(WORK TASK)
Please set down all of the data below verbatim.

::::::::::
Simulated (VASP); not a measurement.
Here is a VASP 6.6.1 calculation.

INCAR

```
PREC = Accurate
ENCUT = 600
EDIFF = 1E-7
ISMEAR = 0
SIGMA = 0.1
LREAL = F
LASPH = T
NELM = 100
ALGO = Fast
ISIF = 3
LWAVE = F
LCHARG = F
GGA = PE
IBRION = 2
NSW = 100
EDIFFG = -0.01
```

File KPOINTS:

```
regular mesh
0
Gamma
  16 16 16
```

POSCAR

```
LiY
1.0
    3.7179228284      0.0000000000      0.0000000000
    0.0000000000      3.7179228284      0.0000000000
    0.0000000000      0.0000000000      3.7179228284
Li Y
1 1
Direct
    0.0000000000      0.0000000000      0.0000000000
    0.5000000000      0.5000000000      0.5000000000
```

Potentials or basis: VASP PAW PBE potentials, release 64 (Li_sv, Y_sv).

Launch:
::::::::::

(WRITTEN REPLY)
Simulated (VASP); not a measurement.
Here is a VASP 6.6.1 calculation.

INCAR

```
PREC = Accurate
ENCUT = 600
EDIFF = 1E-7
ISMEAR = 0
SIGMA = 0.1
LREAL = F
LASPH = T
NELM = 100
ALGO = Fast
ISIF = 3
LWAVE = F
LCHARG = F
GGA = PE
IBRION = 2
NSW = 100
EDIFFG = -0.01
```

File KPOINTS:

```
regular mesh
0
Gamma
  16 16 16
```

POSCAR

```
LiY
1.0
    3.7179228284      0.0000000000      0.0000000000
    0.0000000000      3.7179228284      0.0000000000
    0.0000000000      0.0000000000      3.7179228284
Li Y
1 1
Direct
    0.0000000000      0.0000000000      0.0000000000
    0.5000000000      0.5000000000      0.5000000000
```

Potentials or basis: VASP PAW PBE potentials, release 64 (Li_sv, Y_sv).

Launch:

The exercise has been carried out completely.